Copy the data exactly, keeping every line intact.

━━━━━ Excerpted records ━━━━━
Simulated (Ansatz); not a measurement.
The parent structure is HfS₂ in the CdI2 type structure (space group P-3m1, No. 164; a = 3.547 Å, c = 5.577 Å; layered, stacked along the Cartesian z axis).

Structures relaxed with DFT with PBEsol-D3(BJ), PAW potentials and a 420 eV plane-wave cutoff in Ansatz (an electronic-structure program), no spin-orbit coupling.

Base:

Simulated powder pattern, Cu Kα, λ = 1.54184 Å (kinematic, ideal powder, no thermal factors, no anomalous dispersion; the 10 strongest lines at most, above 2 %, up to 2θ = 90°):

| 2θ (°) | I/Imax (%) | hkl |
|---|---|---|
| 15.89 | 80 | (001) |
━━━━━

§ Result
Simulated (Ansatz); not a measurement.
The parent structure is HfS₂ in the CdI2 type structure (space group P-3m1, No. 164; a = 3.547 Å, c = 5.577 Å; layered, stacked along the Cartesian z axis).

Structures relaxed with DFT with PBEsol-D3(BJ), PAW potentials and a 420 eV plane-wave cutoff in Ansatz (an electronic-structure program), no spin-orbit coupling.

Base:

Simulated powder pattern, Cu Kα, λ = 1.54184 Å (kinematic, ideal powder, no thermal factors, no anomalous dispersion; the 10 strongest lines at most, above 2 %, up to 2θ = 90°):

| 2θ (°) | I/Imax (%) | hkl |
|---|---|---|
| 15.89 | 80 | (001) |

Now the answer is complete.